• **Action item**
Retype the listing that follows without a single change.

• **Entries provided**
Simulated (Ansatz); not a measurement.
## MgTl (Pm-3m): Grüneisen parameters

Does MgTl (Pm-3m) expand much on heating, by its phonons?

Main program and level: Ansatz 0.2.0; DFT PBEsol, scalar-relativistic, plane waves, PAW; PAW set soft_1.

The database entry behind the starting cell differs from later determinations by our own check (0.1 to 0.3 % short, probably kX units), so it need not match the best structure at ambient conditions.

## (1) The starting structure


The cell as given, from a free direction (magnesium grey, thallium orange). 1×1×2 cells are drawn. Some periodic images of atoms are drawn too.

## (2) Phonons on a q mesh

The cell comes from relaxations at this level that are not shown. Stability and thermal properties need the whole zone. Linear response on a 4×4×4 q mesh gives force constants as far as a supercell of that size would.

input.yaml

• **Answer box**
Simulated (Ansatz); not a measurement.
## MgTl (Pm-3m): Grüneisen parameters

Does MgTl (Pm-3m) expand much on heating, by its phonons?

Main program and level: Ansatz 0.2.0; DFT PBEsol, scalar-relativistic, plane waves, PAW; PAW set soft_1.

The database entry behind the starting cell differs from later determinations by our own check (0.1 to 0.3 % short, probably kX units), so it need not match the best structure at ambient conditions.

## (1) The starting structure


The cell as given, from a free direction (magnesium grey, thallium orange). 1×1×2 cells are drawn. Some periodic images of atoms are drawn too.

## (2) Phonons on a q mesh

The cell comes from relaxations at this level that are not shown. Stability and thermal properties need the whole zone. Linear response on a 4×4×4 q mesh gives force constants as far as a supercell of that size would.

input.yaml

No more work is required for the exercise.